* Assigned task
Each line from the start of the records through the line containing "ABACUS run on" is to be transcribed exactly, and no other line is to be included.

* Source data
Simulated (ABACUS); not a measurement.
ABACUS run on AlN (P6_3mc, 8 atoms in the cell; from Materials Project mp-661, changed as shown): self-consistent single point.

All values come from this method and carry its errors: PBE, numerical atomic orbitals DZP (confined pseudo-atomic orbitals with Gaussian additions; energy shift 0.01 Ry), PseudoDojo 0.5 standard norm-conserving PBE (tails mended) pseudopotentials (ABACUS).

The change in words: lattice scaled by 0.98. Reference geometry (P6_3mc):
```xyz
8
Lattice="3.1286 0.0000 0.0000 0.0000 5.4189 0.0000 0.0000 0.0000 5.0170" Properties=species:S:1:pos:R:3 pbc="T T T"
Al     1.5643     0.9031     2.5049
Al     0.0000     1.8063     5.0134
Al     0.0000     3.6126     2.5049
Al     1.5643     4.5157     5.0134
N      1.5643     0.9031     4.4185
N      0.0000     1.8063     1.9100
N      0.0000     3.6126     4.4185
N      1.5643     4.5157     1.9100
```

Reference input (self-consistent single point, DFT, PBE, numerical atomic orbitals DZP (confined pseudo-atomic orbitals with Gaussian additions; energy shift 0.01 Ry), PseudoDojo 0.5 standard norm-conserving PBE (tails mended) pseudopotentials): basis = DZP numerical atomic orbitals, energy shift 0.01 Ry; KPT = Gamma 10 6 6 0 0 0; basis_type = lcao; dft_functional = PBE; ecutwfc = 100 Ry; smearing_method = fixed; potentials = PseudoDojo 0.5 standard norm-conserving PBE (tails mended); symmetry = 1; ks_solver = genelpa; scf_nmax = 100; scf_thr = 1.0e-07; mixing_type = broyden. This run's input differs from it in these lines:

* Solution
Simulated (ABACUS); not a measurement.
ABACUS run on AlN (P6_3mc, 8 atoms in the cell; from Materials Project mp-661, changed as shown): self-consistent single point.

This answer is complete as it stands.